▶ _TASK ITEM_
Repeat the data below with no changes.

▶ _EXTRACTED INFORMATION_
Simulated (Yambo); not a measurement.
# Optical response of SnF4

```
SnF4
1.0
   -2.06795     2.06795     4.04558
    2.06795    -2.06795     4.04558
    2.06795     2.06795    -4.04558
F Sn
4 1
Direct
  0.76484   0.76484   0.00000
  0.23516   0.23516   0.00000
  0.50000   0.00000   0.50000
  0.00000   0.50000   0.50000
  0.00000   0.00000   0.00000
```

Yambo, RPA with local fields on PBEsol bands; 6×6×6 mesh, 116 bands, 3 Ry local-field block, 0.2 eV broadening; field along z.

▶ _RESPONSE BOX_
Simulated (Yambo); not a measurement.
# Optical response of SnF4

```
SnF4
1.0
   -2.06795     2.06795     4.04558
    2.06795    -2.06795     4.04558
    2.06795     2.06795    -4.04558
F Sn
4 1
Direct
  0.76484   0.76484   0.00000
  0.23516   0.23516   0.00000
  0.50000   0.00000   0.50000
  0.00000   0.50000   0.50000
  0.00000   0.00000   0.00000
```

Yambo, RPA with local fields on PBEsol bands; 6×6×6 mesh, 116 bands, 3 Ry local-field block, 0.2 eV broadening; field along z.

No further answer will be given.